◆ LISTED RECORDS
_ _ _ _ _

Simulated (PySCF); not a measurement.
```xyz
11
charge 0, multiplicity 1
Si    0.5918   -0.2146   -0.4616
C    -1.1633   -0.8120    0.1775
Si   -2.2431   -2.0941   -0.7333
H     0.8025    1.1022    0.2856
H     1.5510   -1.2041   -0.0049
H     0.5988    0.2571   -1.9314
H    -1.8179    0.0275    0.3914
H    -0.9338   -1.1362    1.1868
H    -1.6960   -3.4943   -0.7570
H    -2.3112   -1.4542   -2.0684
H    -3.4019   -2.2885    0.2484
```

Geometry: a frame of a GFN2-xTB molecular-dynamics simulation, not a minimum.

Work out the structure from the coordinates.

_ _ _ _ _

◆ WORK TASK
Exactly as written, restate every line of the listing above.

◆ WRITTEN REPLY
Simulated (PySCF); not a measurement.
```xyz
11
charge 0, multiplicity 1
Si    0.5918   -0.2146   -0.4616
C    -1.1633   -0.8120    0.1775
Si   -2.2431   -2.0941   -0.7333
H     0.8025    1.1022    0.2856
H     1.5510   -1.2041   -0.0049
H     0.5988    0.2571   -1.9314
H    -1.8179    0.0275    0.3914
H    -0.9338   -1.1362    1.1868
H    -1.6960   -3.4943   -0.7570
H    -2.3112   -1.4542   -2.0684
H    -3.4019   -2.2885    0.2484
```

Geometry: a frame of a GFN2-xTB molecular-dynamics simulation, not a minimum.

Work out the structure from the coordinates.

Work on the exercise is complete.